### Extracted data
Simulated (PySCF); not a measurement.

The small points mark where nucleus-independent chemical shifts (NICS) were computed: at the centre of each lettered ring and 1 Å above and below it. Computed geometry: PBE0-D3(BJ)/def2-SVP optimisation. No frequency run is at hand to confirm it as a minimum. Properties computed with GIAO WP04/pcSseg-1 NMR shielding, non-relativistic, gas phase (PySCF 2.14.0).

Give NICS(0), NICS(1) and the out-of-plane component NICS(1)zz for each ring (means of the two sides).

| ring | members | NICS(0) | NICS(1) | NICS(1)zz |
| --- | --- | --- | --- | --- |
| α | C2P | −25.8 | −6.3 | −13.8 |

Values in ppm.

### Work request
Return the span of lines in the data above that opens at the line with "Give NICS(0), NICS(1)" and closes at the line with "C2P | −25.8 | −6.3 | −13.8 |", exactly, ends included, nothing else.

### Solution
Give NICS(0), NICS(1) and the out-of-plane component NICS(1)zz for each ring (means of the two sides).

| ring | members | NICS(0) | NICS(1) | NICS(1)zz |
| --- | --- | --- | --- | --- |
| α | C2P | −25.8 | −6.3 | −13.8 |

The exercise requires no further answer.